### Work item
Copy out all the entries shown below, exactly as they appear.

(Exercise data Opens)

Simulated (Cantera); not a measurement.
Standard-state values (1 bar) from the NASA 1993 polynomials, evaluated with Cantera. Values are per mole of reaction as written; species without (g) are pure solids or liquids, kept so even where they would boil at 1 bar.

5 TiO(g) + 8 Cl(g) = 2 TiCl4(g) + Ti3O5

(Exercise data Closes)

### Your solution
Simulated (Cantera); not a measurement.
Standard-state values (1 bar) from the NASA 1993 polynomials, evaluated with Cantera. Values are per mole of reaction as written; species without (g) are pure solids or liquids, kept so even where they would boil at 1 bar.

5 TiO(g) + 8 Cl(g) = 2 TiCl4(g) + Ti3O5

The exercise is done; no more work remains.